| Work order |
Only the lines from the start of the entries through the line with "## 1. The crystal as given" are wanted; please output them exactly.

| Source material |
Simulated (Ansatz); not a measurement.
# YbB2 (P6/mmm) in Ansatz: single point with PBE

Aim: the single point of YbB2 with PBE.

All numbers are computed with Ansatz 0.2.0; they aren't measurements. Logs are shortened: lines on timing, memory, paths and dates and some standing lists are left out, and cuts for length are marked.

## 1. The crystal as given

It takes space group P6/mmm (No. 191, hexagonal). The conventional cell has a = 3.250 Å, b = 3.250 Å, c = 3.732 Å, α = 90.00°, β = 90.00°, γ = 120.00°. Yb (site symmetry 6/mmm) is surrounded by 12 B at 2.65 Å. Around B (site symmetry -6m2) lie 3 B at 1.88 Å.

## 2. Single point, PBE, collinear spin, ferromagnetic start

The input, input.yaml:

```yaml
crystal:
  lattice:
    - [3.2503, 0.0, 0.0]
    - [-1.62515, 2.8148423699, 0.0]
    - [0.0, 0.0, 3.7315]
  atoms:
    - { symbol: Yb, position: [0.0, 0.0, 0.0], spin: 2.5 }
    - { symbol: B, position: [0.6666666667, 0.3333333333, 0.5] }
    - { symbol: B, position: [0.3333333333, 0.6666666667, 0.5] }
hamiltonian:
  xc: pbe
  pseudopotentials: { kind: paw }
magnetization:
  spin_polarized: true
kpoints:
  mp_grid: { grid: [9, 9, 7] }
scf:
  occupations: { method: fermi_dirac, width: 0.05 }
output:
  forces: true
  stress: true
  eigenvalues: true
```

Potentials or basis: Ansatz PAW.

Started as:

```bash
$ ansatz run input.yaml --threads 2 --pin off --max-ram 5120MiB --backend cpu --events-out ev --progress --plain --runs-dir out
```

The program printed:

| Written answer |
Simulated (Ansatz); not a measurement.
# YbB2 (P6/mmm) in Ansatz: single point with PBE

Aim: the single point of YbB2 with PBE.

All numbers are computed with Ansatz 0.2.0; they aren't measurements. Logs are shortened: lines on timing, memory, paths and dates and some standing lists are left out, and cuts for length are marked.

## 1. The crystal as given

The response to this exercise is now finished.